### [ASSIGNED TASK]
The expected answer is all of the entries, written out exactly.

-- Opening Marker --
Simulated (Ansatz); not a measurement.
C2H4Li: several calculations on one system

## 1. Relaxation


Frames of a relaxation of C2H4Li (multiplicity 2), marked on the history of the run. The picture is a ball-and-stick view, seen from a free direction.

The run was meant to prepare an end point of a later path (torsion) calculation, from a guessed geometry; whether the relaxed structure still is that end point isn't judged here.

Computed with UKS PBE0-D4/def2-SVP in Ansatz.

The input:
-- Closing Marker --

### [WRITTEN RESPONSE]
Simulated (Ansatz); not a measurement.
C2H4Li: several calculations on one system

## 1. Relaxation


Frames of a relaxation of C2H4Li (multiplicity 2), marked on the history of the run. The picture is a ball-and-stick view, seen from a free direction.

The run was meant to prepare an end point of a later path (torsion) calculation, from a guessed geometry; whether the relaxed structure still is that end point isn't judged here.

Computed with UKS PBE0-D4/def2-SVP in Ansatz.

The input:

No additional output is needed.